**Work task**: Print all entries precisely as they are written.

**Given entries**:
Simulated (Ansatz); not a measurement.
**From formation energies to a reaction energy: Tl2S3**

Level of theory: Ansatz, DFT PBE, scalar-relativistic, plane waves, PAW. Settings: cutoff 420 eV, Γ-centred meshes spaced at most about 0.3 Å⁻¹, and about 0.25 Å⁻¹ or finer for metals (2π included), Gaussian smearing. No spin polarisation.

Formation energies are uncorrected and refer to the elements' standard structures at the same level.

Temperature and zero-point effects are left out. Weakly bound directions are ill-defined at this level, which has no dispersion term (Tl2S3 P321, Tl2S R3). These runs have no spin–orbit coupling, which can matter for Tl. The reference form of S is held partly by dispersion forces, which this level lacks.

**Solution**:
Simulated (Ansatz); not a measurement.
**From formation energies to a reaction energy: Tl2S3**

Level of theory: Ansatz, DFT PBE, scalar-relativistic, plane waves, PAW. Settings: cutoff 420 eV, Γ-centred meshes spaced at most about 0.3 Å⁻¹, and about 0.25 Å⁻¹ or finer for metals (2π included), Gaussian smearing. No spin polarisation.

Formation energies are uncorrected and refer to the elements' standard structures at the same level.

Temperature and zero-point effects are left out. Weakly bound directions are ill-defined at this level, which has no dispersion term (Tl2S3 P321, Tl2S R3). These runs have no spin–orbit coupling, which can matter for Tl. The reference form of S is held partly by dispersion forces, which this level lacks.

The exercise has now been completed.